#### Work item
Word for word, copy all of the entries.

#### Entries shown
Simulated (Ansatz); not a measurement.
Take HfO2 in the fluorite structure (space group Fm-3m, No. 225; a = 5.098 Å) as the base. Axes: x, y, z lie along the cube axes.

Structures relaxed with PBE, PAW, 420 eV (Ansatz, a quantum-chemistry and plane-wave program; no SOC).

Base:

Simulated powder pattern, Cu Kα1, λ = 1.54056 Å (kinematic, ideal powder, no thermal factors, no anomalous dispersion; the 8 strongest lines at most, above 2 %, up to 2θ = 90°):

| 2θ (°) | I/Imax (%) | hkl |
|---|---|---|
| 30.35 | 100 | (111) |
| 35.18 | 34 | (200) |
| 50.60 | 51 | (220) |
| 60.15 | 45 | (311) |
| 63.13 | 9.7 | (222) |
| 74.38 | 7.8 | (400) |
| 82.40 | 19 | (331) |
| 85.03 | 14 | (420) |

#### Task response
Simulated (Ansatz); not a measurement.
Take HfO2 in the fluorite structure (space group Fm-3m, No. 225; a = 5.098 Å) as the base. Axes: x, y, z lie along the cube axes.

Structures relaxed with PBE, PAW, 420 eV (Ansatz, a quantum-chemistry and plane-wave program; no SOC).

Base:

Simulated powder pattern, Cu Kα1, λ = 1.54056 Å (kinematic, ideal powder, no thermal factors, no anomalous dispersion; the 8 strongest lines at most, above 2 %, up to 2θ = 90°):

| 2θ (°) | I/Imax (%) | hkl |
|---|---|---|
| 30.35 | 100 | (111) |
| 35.18 | 34 | (200) |
| 50.60 | 51 | (220) |
| 60.15 | 45 | (311) |
| 63.13 | 9.7 | (222) |
| 74.38 | 7.8 | (400) |
| 82.40 | 19 | (331) |
| 85.03 | 14 | (420) |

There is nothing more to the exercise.